▬▬▬▬▬▬▬▬▬▬

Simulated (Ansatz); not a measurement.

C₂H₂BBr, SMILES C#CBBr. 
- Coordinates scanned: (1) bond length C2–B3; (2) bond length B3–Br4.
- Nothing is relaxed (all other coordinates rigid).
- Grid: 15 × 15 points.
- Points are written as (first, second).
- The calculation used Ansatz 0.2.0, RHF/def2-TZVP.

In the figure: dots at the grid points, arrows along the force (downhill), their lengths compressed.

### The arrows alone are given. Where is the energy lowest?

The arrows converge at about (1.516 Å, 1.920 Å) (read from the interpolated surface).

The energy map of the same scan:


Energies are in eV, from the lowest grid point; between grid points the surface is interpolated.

▬▬▬▬▬▬▬▬▬▬

- **WORK TASK**
Repeat exactly the lines of the listing from its first line through the line that holds "The energy map". Nothing else should appear.

- **TASK RESULT**
Simulated (Ansatz); not a measurement.

C₂H₂BBr, SMILES C#CBBr. 
- Coordinates scanned: (1) bond length C2–B3; (2) bond length B3–Br4.
- Nothing is relaxed (all other coordinates rigid).
- Grid: 15 × 15 points.
- Points are written as (first, second).
- The calculation used Ansatz 0.2.0, RHF/def2-TZVP.

In the figure: dots at the grid points, arrows along the force (downhill), their lengths compressed.

### The arrows alone are given. Where is the energy lowest?

The arrows converge at about (1.516 Å, 1.920 Å) (read from the interpolated surface).

The energy map of the same scan:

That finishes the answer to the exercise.